== Segment start ==

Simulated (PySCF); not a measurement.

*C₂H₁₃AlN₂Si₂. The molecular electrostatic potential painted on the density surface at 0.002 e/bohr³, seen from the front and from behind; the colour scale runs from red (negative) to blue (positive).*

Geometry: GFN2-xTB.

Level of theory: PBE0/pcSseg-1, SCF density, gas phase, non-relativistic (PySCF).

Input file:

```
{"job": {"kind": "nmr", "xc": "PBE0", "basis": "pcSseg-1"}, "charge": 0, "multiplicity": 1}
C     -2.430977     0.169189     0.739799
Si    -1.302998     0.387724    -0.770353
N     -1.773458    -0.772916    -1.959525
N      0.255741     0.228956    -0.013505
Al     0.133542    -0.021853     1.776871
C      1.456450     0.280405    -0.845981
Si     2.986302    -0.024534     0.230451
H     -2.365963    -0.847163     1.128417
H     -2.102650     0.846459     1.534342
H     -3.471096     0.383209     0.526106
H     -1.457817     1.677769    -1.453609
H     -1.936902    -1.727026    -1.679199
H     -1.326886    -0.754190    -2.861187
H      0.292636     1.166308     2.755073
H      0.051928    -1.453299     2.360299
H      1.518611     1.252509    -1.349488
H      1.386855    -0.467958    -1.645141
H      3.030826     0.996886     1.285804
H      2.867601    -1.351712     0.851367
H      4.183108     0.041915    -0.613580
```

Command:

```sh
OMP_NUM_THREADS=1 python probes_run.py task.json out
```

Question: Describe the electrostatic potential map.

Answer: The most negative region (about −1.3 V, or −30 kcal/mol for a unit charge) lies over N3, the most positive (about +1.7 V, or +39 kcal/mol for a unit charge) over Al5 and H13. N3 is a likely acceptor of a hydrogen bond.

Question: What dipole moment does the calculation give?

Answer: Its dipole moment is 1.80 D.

== Segment end ==

## [Task item]
Return exactly, and only, the lines above starting at the line that contains "Question: Describe the" and ending at the line that contains "Question: What dipole".

## [Solution]
Question: Describe the electrostatic potential map.

Answer: The most negative region (about −1.3 V, or −30 kcal/mol for a unit charge) lies over N3, the most positive (about +1.7 V, or +39 kcal/mol for a unit charge) over Al5 and H13. N3 is a likely acceptor of a hydrogen bond.

Question: What dipole moment does the calculation give?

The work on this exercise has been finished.